**DATA LISTING:**
__________________________________________________

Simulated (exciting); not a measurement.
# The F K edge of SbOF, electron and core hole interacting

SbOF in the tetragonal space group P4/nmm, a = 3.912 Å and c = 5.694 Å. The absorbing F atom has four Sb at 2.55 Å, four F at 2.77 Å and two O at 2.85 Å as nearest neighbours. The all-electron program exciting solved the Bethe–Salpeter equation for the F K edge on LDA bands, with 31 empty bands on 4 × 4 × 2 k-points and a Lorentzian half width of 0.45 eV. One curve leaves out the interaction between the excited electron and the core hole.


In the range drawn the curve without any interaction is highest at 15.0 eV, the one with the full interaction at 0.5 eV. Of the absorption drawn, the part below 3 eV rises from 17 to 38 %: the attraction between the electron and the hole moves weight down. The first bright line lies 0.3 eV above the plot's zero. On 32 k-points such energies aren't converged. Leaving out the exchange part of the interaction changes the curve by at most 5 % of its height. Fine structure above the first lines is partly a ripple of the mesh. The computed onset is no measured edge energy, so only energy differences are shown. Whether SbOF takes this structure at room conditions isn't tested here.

__________________________________________________

**ASSIGNMENT:**
An exact copy of the listing above is what is wanted.

**RESPONSE BOX:**
Simulated (exciting); not a measurement.
# The F K edge of SbOF, electron and core hole interacting

SbOF in the tetragonal space group P4/nmm, a = 3.912 Å and c = 5.694 Å. The absorbing F atom has four Sb at 2.55 Å, four F at 2.77 Å and two O at 2.85 Å as nearest neighbours. The all-electron program exciting solved the Bethe–Salpeter equation for the F K edge on LDA bands, with 31 empty bands on 4 × 4 × 2 k-points and a Lorentzian half width of 0.45 eV. One curve leaves out the interaction between the excited electron and the core hole.


In the range drawn the curve without any interaction is highest at 15.0 eV, the one with the full interaction at 0.5 eV. Of the absorption drawn, the part below 3 eV rises from 17 to 38 %: the attraction between the electron and the hole moves weight down. The first bright line lies 0.3 eV above the plot's zero. On 32 k-points such energies aren't converged. Leaving out the exchange part of the interaction changes the curve by at most 5 % of its height. Fine structure above the first lines is partly a ripple of the mesh. The computed onset is no measured edge energy, so only energy differences are shown. Whether SbOF takes this structure at room conditions isn't tested here.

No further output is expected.